● Information supplied:
****************************************

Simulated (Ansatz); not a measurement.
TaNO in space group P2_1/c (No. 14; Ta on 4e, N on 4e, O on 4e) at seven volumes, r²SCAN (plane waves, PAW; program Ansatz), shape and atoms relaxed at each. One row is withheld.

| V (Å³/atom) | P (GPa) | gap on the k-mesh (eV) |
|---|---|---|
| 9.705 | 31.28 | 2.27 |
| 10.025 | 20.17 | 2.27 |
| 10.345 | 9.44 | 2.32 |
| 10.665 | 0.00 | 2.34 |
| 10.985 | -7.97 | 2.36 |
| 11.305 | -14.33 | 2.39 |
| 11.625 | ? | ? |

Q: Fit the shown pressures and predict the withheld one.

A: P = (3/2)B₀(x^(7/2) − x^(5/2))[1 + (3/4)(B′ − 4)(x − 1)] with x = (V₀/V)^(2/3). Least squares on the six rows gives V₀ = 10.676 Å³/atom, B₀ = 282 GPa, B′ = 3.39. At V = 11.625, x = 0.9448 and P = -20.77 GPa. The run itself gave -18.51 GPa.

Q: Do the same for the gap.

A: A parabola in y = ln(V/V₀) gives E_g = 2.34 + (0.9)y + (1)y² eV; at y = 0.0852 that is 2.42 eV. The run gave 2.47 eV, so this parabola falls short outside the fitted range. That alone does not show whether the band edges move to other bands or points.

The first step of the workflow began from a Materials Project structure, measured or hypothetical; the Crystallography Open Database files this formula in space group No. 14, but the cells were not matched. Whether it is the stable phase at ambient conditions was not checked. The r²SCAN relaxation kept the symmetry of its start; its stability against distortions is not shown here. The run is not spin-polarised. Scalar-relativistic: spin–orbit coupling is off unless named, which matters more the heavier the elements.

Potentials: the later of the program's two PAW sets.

****************************************

● Work task: All lines from the top of the data through the line containing "Q: Do the same for the gap." need to be retyped exactly, and nothing more.

● Written response:
Simulated (Ansatz); not a measurement.
TaNO in space group P2_1/c (No. 14; Ta on 4e, N on 4e, O on 4e) at seven volumes, r²SCAN (plane waves, PAW; program Ansatz), shape and atoms relaxed at each. One row is withheld.

| V (Å³/atom) | P (GPa) | gap on the k-mesh (eV) |
|---|---|---|
| 9.705 | 31.28 | 2.27 |
| 10.025 | 20.17 | 2.27 |
| 10.345 | 9.44 | 2.32 |
| 10.665 | 0.00 | 2.34 |
| 10.985 | -7.97 | 2.36 |
| 11.305 | -14.33 | 2.39 |
| 11.625 | ? | ? |

Q: Fit the shown pressures and predict the withheld one.

A: P = (3/2)B₀(x^(7/2) − x^(5/2))[1 + (3/4)(B′ − 4)(x − 1)] with x = (V₀/V)^(2/3). Least squares on the six rows gives V₀ = 10.676 Å³/atom, B₀ = 282 GPa, B′ = 3.39. At V = 11.625, x = 0.9448 and P = -20.77 GPa. The run itself gave -18.51 GPa.

Q: Do the same for the gap.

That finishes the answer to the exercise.